_WORK ITEM_
What you write should be an exact copy of the material, from its first line through the line containing "0.0 | 2.86 |".

##########

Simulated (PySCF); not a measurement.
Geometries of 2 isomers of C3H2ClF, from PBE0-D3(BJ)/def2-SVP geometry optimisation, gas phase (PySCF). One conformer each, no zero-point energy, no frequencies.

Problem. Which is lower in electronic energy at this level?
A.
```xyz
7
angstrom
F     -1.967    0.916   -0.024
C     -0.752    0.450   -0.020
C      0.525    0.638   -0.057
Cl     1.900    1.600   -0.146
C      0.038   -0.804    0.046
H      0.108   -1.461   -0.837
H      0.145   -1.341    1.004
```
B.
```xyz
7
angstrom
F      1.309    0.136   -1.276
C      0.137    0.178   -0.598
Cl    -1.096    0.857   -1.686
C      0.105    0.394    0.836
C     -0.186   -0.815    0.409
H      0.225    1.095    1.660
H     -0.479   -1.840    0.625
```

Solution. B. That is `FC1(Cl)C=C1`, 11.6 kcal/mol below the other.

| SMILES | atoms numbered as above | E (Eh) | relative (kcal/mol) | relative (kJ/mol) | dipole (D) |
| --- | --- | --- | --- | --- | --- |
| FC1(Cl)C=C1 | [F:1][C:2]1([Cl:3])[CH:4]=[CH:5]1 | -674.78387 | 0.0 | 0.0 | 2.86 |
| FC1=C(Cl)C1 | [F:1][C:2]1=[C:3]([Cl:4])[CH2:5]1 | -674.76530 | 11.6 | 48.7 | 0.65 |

##########

_TASK ANSWER_
Simulated (PySCF); not a measurement.
Geometries of 2 isomers of C3H2ClF, from PBE0-D3(BJ)/def2-SVP geometry optimisation, gas phase (PySCF). One conformer each, no zero-point energy, no frequencies.

Problem. Which is lower in electronic energy at this level?
A.
```xyz
7
angstrom
F     -1.967    0.916   -0.024
C     -0.752    0.450   -0.020
C      0.525    0.638   -0.057
Cl     1.900    1.600   -0.146
C      0.038   -0.804    0.046
H      0.108   -1.461   -0.837
H      0.145   -1.341    1.004
```
B.
```xyz
7
angstrom
F      1.309    0.136   -1.276
C      0.137    0.178   -0.598
Cl    -1.096    0.857   -1.686
C      0.105    0.394    0.836
C     -0.186   -0.815    0.409
H      0.225    1.095    1.660
H     -0.479   -1.840    0.625
```

Solution. B. That is `FC1(Cl)C=C1`, 11.6 kcal/mol below the other.

| SMILES | atoms numbered as above | E (Eh) | relative (kcal/mol) | relative (kJ/mol) | dipole (D) |
| --- | --- | --- | --- | --- | --- |
| FC1(Cl)C=C1 | [F:1][C:2]1([Cl:3])[CH:4]=[CH:5]1 | -674.78387 | 0.0 | 0.0 | 2.86 |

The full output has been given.